◆ INFORMATION PROVIDED ◆
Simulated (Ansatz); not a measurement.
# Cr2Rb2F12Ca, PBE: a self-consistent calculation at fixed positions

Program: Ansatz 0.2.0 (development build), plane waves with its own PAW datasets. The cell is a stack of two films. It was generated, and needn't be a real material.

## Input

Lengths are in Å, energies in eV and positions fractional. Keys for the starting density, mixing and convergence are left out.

◆ WORK INSTRUCTION ◆
Repeat all of the records verbatim, leaving nothing out.

◆ WRITTEN REPLY ◆
Simulated (Ansatz); not a measurement.
# Cr2Rb2F12Ca, PBE: a self-consistent calculation at fixed positions

Program: Ansatz 0.2.0 (development build), plane waves with its own PAW datasets. The cell is a stack of two films. It was generated, and needn't be a real material.

## Input

Lengths are in Å, energies in eV and positions fractional. Keys for the starting density, mixing and convergence are left out.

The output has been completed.